§ **Task item**
Only one span of the listing below is wanted: the lines from the one with "Here is an unrelaxed guess for Pd2PtSe6." through the one with "Solution. The pressure", reproduced exactly, both ends kept.

§ **Information**
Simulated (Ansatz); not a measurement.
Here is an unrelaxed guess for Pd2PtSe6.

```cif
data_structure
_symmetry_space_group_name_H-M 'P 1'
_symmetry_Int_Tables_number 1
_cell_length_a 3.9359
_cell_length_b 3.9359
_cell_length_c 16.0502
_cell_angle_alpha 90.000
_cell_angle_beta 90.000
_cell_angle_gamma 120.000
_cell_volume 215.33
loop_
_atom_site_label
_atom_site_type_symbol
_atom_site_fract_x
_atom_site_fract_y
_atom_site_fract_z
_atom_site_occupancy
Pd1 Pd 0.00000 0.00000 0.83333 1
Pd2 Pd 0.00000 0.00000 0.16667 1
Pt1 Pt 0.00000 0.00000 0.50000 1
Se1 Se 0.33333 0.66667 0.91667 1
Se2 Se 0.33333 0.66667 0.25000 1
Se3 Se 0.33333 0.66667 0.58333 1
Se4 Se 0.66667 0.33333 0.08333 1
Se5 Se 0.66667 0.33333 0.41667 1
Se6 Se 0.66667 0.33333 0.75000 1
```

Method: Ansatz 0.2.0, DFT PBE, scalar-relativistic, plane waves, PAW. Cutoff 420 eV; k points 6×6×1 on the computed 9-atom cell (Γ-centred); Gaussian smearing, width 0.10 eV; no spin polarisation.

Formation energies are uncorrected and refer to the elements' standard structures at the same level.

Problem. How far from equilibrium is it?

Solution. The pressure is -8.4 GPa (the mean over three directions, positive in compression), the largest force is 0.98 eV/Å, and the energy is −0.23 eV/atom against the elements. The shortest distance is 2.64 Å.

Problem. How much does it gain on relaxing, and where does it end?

§ **Exercise output**
Here is an unrelaxed guess for Pd2PtSe6.

```cif
data_structure
_symmetry_space_group_name_H-M 'P 1'
_symmetry_Int_Tables_number 1
_cell_length_a 3.9359
_cell_length_b 3.9359
_cell_length_c 16.0502
_cell_angle_alpha 90.000
_cell_angle_beta 90.000
_cell_angle_gamma 120.000
_cell_volume 215.33
loop_
_atom_site_label
_atom_site_type_symbol
_atom_site_fract_x
_atom_site_fract_y
_atom_site_fract_z
_atom_site_occupancy
Pd1 Pd 0.00000 0.00000 0.83333 1
Pd2 Pd 0.00000 0.00000 0.16667 1
Pt1 Pt 0.00000 0.00000 0.50000 1
Se1 Se 0.33333 0.66667 0.91667 1
Se2 Se 0.33333 0.66667 0.25000 1
Se3 Se 0.33333 0.66667 0.58333 1
Se4 Se 0.66667 0.33333 0.08333 1
Se5 Se 0.66667 0.33333 0.41667 1
Se6 Se 0.66667 0.33333 0.75000 1
```

Method: Ansatz 0.2.0, DFT PBE, scalar-relativistic, plane waves, PAW. Cutoff 420 eV; k points 6×6×1 on the computed 9-atom cell (Γ-centred); Gaussian smearing, width 0.10 eV; no spin polarisation.

Formation energies are uncorrected and refer to the elements' standard structures at the same level.

Problem. How far from equilibrium is it?

Solution. The pressure is -8.4 GPa (the mean over three directions, positive in compression), the largest force is 0.98 eV/Å, and the energy is −0.23 eV/atom against the elements. The shortest distance is 2.64 Å.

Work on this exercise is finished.